-------- Information

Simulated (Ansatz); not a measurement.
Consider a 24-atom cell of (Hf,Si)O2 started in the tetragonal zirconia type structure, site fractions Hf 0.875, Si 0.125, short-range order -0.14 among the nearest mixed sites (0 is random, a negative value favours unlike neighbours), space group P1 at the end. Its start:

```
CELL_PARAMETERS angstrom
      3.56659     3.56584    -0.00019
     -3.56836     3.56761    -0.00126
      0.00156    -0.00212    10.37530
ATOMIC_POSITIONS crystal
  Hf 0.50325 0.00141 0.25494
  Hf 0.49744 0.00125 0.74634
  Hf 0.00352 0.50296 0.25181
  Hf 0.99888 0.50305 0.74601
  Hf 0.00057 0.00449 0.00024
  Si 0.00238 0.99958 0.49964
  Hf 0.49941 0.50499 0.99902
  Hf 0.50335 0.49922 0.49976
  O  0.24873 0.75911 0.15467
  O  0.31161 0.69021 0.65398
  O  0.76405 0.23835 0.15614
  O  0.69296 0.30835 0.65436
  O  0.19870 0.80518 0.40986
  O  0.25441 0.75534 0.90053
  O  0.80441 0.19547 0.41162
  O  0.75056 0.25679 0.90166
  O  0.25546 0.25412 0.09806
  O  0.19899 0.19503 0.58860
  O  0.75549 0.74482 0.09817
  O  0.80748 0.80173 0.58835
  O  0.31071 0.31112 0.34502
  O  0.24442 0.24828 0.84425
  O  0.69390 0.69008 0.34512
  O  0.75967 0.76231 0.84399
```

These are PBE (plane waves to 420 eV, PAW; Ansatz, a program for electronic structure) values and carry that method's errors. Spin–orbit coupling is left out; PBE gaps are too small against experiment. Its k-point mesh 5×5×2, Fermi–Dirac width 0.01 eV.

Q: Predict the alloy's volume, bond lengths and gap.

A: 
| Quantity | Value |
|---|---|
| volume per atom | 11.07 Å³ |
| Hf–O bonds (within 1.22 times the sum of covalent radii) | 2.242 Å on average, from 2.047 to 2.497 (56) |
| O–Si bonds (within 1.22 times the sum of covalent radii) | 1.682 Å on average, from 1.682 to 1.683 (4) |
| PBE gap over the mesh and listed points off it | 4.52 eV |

----------------

▸ Work order
Working from the material above, retype exactly the lines from the one with "2.497 (56) |" through the one with "1.683 (4) |", both included, and only those lines.

▸ Exercise response
| Hf–O bonds (within 1.22 times the sum of covalent radii) | 2.242 Å on average, from 2.047 to 2.497 (56) |
| O–Si bonds (within 1.22 times the sum of covalent radii) | 1.682 Å on average, from 1.682 to 1.683 (4) |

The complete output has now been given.